Reproduce the listing verbatim.

■ **Information shown**:

________________________________________

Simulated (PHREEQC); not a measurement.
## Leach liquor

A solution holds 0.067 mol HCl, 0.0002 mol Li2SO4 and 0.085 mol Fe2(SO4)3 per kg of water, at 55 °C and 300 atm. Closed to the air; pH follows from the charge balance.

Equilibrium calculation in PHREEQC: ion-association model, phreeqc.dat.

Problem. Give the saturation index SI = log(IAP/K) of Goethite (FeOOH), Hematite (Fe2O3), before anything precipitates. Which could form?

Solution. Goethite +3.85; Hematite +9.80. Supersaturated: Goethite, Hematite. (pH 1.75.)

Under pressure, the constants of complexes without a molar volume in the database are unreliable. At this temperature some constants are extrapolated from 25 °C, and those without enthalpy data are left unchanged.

________________________________________

■ **Task result**:
Simulated (PHREEQC); not a measurement.
## Leach liquor

A solution holds 0.067 mol HCl, 0.0002 mol Li2SO4 and 0.085 mol Fe2(SO4)3 per kg of water, at 55 °C and 300 atm. Closed to the air; pH follows from the charge balance.

Equilibrium calculation in PHREEQC: ion-association model, phreeqc.dat.

Problem. Give the saturation index SI = log(IAP/K) of Goethite (FeOOH), Hematite (Fe2O3), before anything precipitates. Which could form?

Solution. Goethite +3.85; Hematite +9.80. Supersaturated: Goethite, Hematite. (pH 1.75.)

Under pressure, the constants of complexes without a molar volume in the database are unreliable. At this temperature some constants are extrapolated from 25 °C, and those without enthalpy data are left unchanged.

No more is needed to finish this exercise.